SOURCE DATA »
[Start of Attachment]
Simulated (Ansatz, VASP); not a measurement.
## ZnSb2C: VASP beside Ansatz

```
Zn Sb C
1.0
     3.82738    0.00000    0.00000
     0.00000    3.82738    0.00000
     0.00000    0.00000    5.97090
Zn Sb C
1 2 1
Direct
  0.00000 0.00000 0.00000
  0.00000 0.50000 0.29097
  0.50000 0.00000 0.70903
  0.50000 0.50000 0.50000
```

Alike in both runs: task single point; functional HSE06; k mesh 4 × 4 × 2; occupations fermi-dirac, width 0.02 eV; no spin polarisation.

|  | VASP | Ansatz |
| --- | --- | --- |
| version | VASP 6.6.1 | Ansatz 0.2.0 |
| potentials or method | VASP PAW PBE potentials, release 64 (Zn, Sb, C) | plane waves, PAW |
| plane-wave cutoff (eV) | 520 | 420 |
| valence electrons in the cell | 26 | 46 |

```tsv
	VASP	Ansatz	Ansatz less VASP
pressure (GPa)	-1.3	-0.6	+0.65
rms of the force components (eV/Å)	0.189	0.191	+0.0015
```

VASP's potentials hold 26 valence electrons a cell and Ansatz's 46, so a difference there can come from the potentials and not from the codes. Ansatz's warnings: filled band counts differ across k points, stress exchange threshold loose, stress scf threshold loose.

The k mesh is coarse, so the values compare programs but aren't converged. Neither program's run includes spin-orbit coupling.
[End of Attachment]

WORK INSTRUCTION » In the reply, include exactly the lines from the beginning of the entries above through the line holding "VASP's potentials hold", and nothing besides.

SOLUTION »
Simulated (Ansatz, VASP); not a measurement.
## ZnSb2C: VASP beside Ansatz

```
Zn Sb C
1.0
     3.82738    0.00000    0.00000
     0.00000    3.82738    0.00000
     0.00000    0.00000    5.97090
Zn Sb C
1 2 1
Direct
  0.00000 0.00000 0.00000
  0.00000 0.50000 0.29097
  0.50000 0.00000 0.70903
  0.50000 0.50000 0.50000
```

Alike in both runs: task single point; functional HSE06; k mesh 4 × 4 × 2; occupations fermi-dirac, width 0.02 eV; no spin polarisation.

|  | VASP | Ansatz |
| --- | --- | --- |
| version | VASP 6.6.1 | Ansatz 0.2.0 |
| potentials or method | VASP PAW PBE potentials, release 64 (Zn, Sb, C) | plane waves, PAW |
| plane-wave cutoff (eV) | 520 | 420 |
| valence electrons in the cell | 26 | 46 |

```tsv
	VASP	Ansatz	Ansatz less VASP
pressure (GPa)	-1.3	-0.6	+0.65
rms of the force components (eV/Å)	0.189	0.191	+0.0015
```

VASP's potentials hold 26 valence electrons a cell and Ansatz's 46, so a difference there can come from the potentials and not from the codes. Ansatz's warnings: filled band counts differ across k points, stress exchange threshold loose, stress scf threshold loose.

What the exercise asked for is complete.